▼
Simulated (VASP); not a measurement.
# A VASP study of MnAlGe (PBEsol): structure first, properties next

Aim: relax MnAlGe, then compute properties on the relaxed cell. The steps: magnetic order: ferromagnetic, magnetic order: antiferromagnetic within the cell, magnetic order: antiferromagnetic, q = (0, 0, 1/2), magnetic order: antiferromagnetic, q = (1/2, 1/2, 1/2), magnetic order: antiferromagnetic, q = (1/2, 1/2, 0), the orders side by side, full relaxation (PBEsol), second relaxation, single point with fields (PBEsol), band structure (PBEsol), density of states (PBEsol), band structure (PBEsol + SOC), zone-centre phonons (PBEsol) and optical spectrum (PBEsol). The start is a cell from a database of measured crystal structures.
▲

▸ Work task
The data above must be returned in full, exactly as written.

▸ Written answer
Simulated (VASP); not a measurement.
# A VASP study of MnAlGe (PBEsol): structure first, properties next

Aim: relax MnAlGe, then compute properties on the relaxed cell. The steps: magnetic order: ferromagnetic, magnetic order: antiferromagnetic within the cell, magnetic order: antiferromagnetic, q = (0, 0, 1/2), magnetic order: antiferromagnetic, q = (1/2, 1/2, 1/2), magnetic order: antiferromagnetic, q = (1/2, 1/2, 0), the orders side by side, full relaxation (PBEsol), second relaxation, single point with fields (PBEsol), band structure (PBEsol), density of states (PBEsol), band structure (PBEsol + SOC), zone-centre phonons (PBEsol) and optical spectrum (PBEsol). The start is a cell from a database of measured crystal structures.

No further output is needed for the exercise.